### [Requirement]
Exactly the lines below from the one with "0.15 0.36 |" up to and including the one with "Space group R-3m." make up the answer, with nothing else added.

### [Extracted entries]
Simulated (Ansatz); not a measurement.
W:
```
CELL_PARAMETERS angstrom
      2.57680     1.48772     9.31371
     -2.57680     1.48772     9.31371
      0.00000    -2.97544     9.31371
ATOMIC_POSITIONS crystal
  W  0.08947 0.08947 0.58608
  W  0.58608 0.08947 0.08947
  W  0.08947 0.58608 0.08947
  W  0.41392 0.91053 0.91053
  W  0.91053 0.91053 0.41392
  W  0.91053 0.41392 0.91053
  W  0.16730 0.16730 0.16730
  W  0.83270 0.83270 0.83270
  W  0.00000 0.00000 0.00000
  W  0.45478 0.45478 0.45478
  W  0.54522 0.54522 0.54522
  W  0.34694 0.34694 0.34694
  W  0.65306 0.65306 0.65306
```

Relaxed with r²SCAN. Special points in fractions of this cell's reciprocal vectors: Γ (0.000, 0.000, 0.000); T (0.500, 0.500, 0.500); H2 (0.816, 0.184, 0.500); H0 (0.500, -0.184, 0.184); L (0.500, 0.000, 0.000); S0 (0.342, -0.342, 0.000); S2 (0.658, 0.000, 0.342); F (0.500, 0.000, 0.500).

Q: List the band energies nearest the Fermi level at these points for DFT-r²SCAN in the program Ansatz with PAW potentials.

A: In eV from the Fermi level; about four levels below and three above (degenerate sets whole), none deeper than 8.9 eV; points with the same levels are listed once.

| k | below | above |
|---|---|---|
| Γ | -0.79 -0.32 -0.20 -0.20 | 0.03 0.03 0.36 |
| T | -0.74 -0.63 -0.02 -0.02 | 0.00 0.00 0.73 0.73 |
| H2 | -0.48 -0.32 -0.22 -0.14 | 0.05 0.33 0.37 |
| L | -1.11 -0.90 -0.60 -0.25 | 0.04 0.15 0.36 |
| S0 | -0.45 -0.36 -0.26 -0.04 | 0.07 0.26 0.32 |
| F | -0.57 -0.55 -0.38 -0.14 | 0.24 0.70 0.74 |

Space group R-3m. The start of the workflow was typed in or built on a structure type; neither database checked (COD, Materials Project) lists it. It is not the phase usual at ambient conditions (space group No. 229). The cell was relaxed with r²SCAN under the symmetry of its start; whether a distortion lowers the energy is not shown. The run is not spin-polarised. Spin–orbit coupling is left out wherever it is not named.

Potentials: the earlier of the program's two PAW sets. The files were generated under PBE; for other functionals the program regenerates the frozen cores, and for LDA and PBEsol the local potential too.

### [Written reply]
| L | -1.11 -0.90 -0.60 -0.25 | 0.04 0.15 0.36 |
| S0 | -0.45 -0.36 -0.26 -0.04 | 0.07 0.26 0.32 |
| F | -0.57 -0.55 -0.38 -0.14 | 0.24 0.70 0.74 |

Space group R-3m. The start of the workflow was typed in or built on a structure type; neither database checked (COD, Materials Project) lists it. It is not the phase usual at ambient conditions (space group No. 229). The cell was relaxed with r²SCAN under the symmetry of its start; whether a distortion lowers the energy is not shown. The run is not spin-polarised. Spin–orbit coupling is left out wherever it is not named.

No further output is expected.